Work request
Copy nothing from the entries below except the lines from the one containing "Theory: DFT PBE, scalar-relativistic, plane" through the one containing "Q: Read the history and describe the run.", and copy those exactly.

The data
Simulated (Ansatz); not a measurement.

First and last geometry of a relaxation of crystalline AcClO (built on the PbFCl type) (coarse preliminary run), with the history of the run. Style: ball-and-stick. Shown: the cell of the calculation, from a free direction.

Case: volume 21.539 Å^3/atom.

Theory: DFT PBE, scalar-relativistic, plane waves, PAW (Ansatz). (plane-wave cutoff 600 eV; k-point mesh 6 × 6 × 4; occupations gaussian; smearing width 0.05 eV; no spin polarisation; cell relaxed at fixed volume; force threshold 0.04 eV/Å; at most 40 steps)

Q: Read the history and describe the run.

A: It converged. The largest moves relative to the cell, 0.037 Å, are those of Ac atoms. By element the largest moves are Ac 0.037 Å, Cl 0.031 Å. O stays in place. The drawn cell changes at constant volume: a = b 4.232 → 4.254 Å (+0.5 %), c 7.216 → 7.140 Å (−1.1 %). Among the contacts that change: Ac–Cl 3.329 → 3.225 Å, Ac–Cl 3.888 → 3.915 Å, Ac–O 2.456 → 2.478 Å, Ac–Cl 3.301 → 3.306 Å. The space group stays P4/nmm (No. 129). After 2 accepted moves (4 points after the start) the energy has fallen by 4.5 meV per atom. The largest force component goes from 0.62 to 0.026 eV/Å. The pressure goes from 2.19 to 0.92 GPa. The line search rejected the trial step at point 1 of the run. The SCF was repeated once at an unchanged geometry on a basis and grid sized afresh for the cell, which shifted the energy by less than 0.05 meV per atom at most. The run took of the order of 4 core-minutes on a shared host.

Written solution
Theory: DFT PBE, scalar-relativistic, plane waves, PAW (Ansatz). (plane-wave cutoff 600 eV; k-point mesh 6 × 6 × 4; occupations gaussian; smearing width 0.05 eV; no spin polarisation; cell relaxed at fixed volume; force threshold 0.04 eV/Å; at most 40 steps)

Q: Read the history and describe the run.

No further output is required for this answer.